• _Required action_
Identical copies of all the records below are needed.

((

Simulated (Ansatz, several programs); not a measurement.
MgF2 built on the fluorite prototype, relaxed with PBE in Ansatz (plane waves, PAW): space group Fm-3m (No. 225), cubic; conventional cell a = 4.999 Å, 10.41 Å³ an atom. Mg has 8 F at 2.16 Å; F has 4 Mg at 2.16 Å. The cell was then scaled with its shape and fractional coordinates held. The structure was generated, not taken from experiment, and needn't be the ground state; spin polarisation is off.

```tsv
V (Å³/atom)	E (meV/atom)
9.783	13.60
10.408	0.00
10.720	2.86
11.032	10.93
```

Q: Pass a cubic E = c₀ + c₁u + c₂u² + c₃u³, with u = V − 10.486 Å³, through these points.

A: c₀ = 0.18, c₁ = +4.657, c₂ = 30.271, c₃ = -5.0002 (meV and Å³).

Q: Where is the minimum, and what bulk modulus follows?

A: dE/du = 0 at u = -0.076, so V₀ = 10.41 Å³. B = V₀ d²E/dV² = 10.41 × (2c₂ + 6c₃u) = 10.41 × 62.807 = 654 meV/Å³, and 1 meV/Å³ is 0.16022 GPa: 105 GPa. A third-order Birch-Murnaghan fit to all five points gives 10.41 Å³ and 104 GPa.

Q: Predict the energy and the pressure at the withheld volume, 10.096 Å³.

))

• _Answer box_
Simulated (Ansatz, several programs); not a measurement.
MgF2 built on the fluorite prototype, relaxed with PBE in Ansatz (plane waves, PAW): space group Fm-3m (No. 225), cubic; conventional cell a = 4.999 Å, 10.41 Å³ an atom. Mg has 8 F at 2.16 Å; F has 4 Mg at 2.16 Å. The cell was then scaled with its shape and fractional coordinates held. The structure was generated, not taken from experiment, and needn't be the ground state; spin polarisation is off.

```tsv
V (Å³/atom)	E (meV/atom)
9.783	13.60
10.408	0.00
10.720	2.86
11.032	10.93
```

Q: Pass a cubic E = c₀ + c₁u + c₂u² + c₃u³, with u = V − 10.486 Å³, through these points.

A: c₀ = 0.18, c₁ = +4.657, c₂ = 30.271, c₃ = -5.0002 (meV and Å³).

Q: Where is the minimum, and what bulk modulus follows?

A: dE/du = 0 at u = -0.076, so V₀ = 10.41 Å³. B = V₀ d²E/dV² = 10.41 × (2c₂ + 6c₃u) = 10.41 × 62.807 = 654 meV/Å³, and 1 meV/Å³ is 0.16022 GPa: 105 GPa. A third-order Birch-Murnaghan fit to all five points gives 10.41 Å³ and 104 GPa.

Q: Predict the energy and the pressure at the withheld volume, 10.096 Å³.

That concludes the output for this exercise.